(Supplied records)
==========
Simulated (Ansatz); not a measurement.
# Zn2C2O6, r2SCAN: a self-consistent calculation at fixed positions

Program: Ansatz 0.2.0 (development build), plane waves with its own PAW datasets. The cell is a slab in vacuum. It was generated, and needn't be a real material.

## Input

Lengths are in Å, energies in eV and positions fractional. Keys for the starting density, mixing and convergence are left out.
==========

(Brief) Nothing may change. Retype all of the entries.

(Reply)
Simulated (Ansatz); not a measurement.
# Zn2C2O6, r2SCAN: a self-consistent calculation at fixed positions

Program: Ansatz 0.2.0 (development build), plane waves with its own PAW datasets. The cell is a slab in vacuum. It was generated, and needn't be a real material.

## Input

Lengths are in Å, energies in eV and positions fractional. Keys for the starting density, mixing and convergence are left out.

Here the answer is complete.